**WORK TASK:** Restating the data word for word is all that is required.

**DATA EXTRACTS:**
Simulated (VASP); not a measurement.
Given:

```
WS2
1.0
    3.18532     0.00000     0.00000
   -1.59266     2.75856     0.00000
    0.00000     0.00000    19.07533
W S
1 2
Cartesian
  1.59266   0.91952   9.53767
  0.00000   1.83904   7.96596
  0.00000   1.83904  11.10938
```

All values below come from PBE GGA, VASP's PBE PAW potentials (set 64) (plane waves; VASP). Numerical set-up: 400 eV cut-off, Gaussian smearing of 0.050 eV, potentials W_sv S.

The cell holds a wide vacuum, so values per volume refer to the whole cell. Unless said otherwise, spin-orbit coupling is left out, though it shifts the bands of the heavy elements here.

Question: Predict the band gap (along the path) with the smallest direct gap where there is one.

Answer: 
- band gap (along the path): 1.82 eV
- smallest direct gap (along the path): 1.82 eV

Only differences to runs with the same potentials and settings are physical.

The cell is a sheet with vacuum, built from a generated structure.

**TASK ANSWER:**
Simulated (VASP); not a measurement.
Given:

```
WS2
1.0
    3.18532     0.00000     0.00000
   -1.59266     2.75856     0.00000
    0.00000     0.00000    19.07533
W S
1 2
Cartesian
  1.59266   0.91952   9.53767
  0.00000   1.83904   7.96596
  0.00000   1.83904  11.10938
```

All values below come from PBE GGA, VASP's PBE PAW potentials (set 64) (plane waves; VASP). Numerical set-up: 400 eV cut-off, Gaussian smearing of 0.050 eV, potentials W_sv S.

The cell holds a wide vacuum, so values per volume refer to the whole cell. Unless said otherwise, spin-orbit coupling is left out, though it shifts the bands of the heavy elements here.

Question: Predict the band gap (along the path) with the smallest direct gap where there is one.

Answer: 
- band gap (along the path): 1.82 eV
- smallest direct gap (along the path): 1.82 eV

Only differences to runs with the same potentials and settings are physical.

The cell is a sheet with vacuum, built from a generated structure.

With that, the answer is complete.